Retype the entries. Match them exactly.

#### Recorded data

__________________________________________________

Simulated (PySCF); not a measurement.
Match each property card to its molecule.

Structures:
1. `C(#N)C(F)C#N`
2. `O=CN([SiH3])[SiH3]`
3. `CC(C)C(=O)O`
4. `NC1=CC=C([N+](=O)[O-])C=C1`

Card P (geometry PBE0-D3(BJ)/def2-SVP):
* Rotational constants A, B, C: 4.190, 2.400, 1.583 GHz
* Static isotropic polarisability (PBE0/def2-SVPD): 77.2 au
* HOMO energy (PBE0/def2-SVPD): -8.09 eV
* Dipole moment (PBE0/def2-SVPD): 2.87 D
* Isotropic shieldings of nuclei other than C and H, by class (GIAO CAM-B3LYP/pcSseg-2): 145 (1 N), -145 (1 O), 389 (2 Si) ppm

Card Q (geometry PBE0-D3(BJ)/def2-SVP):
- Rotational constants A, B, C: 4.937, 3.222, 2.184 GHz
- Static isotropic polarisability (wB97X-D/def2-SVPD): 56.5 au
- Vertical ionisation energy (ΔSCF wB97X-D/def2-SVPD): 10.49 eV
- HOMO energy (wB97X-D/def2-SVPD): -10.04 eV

__________________________________________________

#### Written reply
Simulated (PySCF); not a measurement.
Match each property card to its molecule.

Structures:
1. `C(#N)C(F)C#N`
2. `O=CN([SiH3])[SiH3]`
3. `CC(C)C(=O)O`
4. `NC1=CC=C([N+](=O)[O-])C=C1`

Card P (geometry PBE0-D3(BJ)/def2-SVP):
* Rotational constants A, B, C: 4.190, 2.400, 1.583 GHz
* Static isotropic polarisability (PBE0/def2-SVPD): 77.2 au
* HOMO energy (PBE0/def2-SVPD): -8.09 eV
* Dipole moment (PBE0/def2-SVPD): 2.87 D
* Isotropic shieldings of nuclei other than C and H, by class (GIAO CAM-B3LYP/pcSseg-2): 145 (1 N), -145 (1 O), 389 (2 Si) ppm

Card Q (geometry PBE0-D3(BJ)/def2-SVP):
- Rotational constants A, B, C: 4.937, 3.222, 2.184 GHz
- Static isotropic polarisability (wB97X-D/def2-SVPD): 56.5 au
- Vertical ionisation energy (ΔSCF wB97X-D/def2-SVPD): 10.49 eV
- HOMO energy (wB97X-D/def2-SVPD): -10.04 eV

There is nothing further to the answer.